====

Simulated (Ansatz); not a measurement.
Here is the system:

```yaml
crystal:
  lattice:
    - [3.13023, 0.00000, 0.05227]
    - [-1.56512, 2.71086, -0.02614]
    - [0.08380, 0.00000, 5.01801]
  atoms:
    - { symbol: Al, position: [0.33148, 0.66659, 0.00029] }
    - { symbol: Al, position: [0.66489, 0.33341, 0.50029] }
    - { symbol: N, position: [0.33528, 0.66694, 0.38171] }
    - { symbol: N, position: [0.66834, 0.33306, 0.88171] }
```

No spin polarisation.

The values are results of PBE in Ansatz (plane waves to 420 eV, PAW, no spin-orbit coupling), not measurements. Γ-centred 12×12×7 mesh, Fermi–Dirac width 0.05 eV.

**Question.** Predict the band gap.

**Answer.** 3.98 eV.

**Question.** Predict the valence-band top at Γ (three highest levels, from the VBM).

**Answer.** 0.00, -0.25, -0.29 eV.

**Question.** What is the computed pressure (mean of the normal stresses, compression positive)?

====

Retype the listing above in full, with no alterations.

• [Task answer]
Simulated (Ansatz); not a measurement.
Here is the system:

```yaml
crystal:
  lattice:
    - [3.13023, 0.00000, 0.05227]
    - [-1.56512, 2.71086, -0.02614]
    - [0.08380, 0.00000, 5.01801]
  atoms:
    - { symbol: Al, position: [0.33148, 0.66659, 0.00029] }
    - { symbol: Al, position: [0.66489, 0.33341, 0.50029] }
    - { symbol: N, position: [0.33528, 0.66694, 0.38171] }
    - { symbol: N, position: [0.66834, 0.33306, 0.88171] }
```

No spin polarisation.

The values are results of PBE in Ansatz (plane waves to 420 eV, PAW, no spin-orbit coupling), not measurements. Γ-centred 12×12×7 mesh, Fermi–Dirac width 0.05 eV.

**Question.** Predict the band gap.

**Answer.** 3.98 eV.

**Question.** Predict the valence-band top at Γ (three highest levels, from the VBM).

**Answer.** 0.00, -0.25, -0.29 eV.

**Question.** What is the computed pressure (mean of the normal stresses, compression positive)?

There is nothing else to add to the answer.